**** DATA UNDER STUDY

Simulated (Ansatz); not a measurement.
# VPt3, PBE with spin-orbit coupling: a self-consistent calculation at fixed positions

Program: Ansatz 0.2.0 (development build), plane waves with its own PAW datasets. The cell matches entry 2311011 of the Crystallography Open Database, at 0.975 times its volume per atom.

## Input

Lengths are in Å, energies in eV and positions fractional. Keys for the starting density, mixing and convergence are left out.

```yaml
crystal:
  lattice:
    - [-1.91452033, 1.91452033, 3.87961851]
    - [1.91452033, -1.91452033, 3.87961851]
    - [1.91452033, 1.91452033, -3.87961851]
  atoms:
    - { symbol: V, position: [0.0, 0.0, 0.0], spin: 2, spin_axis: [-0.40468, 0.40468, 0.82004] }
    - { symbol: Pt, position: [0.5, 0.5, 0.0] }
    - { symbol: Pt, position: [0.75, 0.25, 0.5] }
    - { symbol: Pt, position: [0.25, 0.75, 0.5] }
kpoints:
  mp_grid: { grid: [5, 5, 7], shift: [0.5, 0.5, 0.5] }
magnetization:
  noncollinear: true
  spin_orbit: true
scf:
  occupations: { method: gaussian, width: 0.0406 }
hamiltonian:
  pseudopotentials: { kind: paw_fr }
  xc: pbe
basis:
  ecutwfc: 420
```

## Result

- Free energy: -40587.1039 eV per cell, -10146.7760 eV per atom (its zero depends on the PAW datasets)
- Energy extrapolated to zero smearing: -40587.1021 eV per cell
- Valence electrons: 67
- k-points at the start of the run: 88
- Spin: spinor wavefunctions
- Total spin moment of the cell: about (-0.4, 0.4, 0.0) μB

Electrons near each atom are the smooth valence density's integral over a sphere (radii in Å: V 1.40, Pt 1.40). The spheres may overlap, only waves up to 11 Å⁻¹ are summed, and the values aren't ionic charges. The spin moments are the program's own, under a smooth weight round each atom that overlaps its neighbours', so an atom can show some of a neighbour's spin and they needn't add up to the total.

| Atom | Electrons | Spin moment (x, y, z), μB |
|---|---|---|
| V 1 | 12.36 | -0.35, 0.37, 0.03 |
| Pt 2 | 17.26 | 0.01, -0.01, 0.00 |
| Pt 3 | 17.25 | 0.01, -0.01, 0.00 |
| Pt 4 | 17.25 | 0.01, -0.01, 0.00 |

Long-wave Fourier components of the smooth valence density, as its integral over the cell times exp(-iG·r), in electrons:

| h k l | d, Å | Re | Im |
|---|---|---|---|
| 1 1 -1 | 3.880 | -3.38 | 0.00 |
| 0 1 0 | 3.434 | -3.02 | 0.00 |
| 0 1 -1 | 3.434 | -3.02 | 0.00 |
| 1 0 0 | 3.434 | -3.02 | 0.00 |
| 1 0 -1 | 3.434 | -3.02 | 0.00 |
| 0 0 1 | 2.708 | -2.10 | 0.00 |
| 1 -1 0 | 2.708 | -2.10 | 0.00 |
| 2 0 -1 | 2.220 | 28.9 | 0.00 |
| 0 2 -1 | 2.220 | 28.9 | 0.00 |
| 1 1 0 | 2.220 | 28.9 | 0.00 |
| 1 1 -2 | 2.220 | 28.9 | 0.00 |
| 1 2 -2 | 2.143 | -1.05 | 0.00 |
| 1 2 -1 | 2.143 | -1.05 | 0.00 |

********

Within the listing above, extract exactly the lines from the line with "- Valence electrons: 67" to the line with "-2 | 2.143 | -1.05 | 0.00 |", the two named lines included, and no others.

## YOUR RESPONSE
- Valence electrons: 67
- k-points at the start of the run: 88
- Spin: spinor wavefunctions
- Total spin moment of the cell: about (-0.4, 0.4, 0.0) μB

Electrons near each atom are the smooth valence density's integral over a sphere (radii in Å: V 1.40, Pt 1.40). The spheres may overlap, only waves up to 11 Å⁻¹ are summed, and the values aren't ionic charges. The spin moments are the program's own, under a smooth weight round each atom that overlaps its neighbours', so an atom can show some of a neighbour's spin and they needn't add up to the total.

| Atom | Electrons | Spin moment (x, y, z), μB |
|---|---|---|
| V 1 | 12.36 | -0.35, 0.37, 0.03 |
| Pt 2 | 17.26 | 0.01, -0.01, 0.00 |
| Pt 3 | 17.25 | 0.01, -0.01, 0.00 |
| Pt 4 | 17.25 | 0.01, -0.01, 0.00 |

Long-wave Fourier components of the smooth valence density, as its integral over the cell times exp(-iG·r), in electrons:

| h k l | d, Å | Re | Im |
|---|---|---|---|
| 1 1 -1 | 3.880 | -3.38 | 0.00 |
| 0 1 0 | 3.434 | -3.02 | 0.00 |
| 0 1 -1 | 3.434 | -3.02 | 0.00 |
| 1 0 0 | 3.434 | -3.02 | 0.00 |
| 1 0 -1 | 3.434 | -3.02 | 0.00 |
| 0 0 1 | 2.708 | -2.10 | 0.00 |
| 1 -1 0 | 2.708 | -2.10 | 0.00 |
| 2 0 -1 | 2.220 | 28.9 | 0.00 |
| 0 2 -1 | 2.220 | 28.9 | 0.00 |
| 1 1 0 | 2.220 | 28.9 | 0.00 |
| 1 1 -2 | 2.220 | 28.9 | 0.00 |
| 1 2 -2 | 2.143 | -1.05 | 0.00 |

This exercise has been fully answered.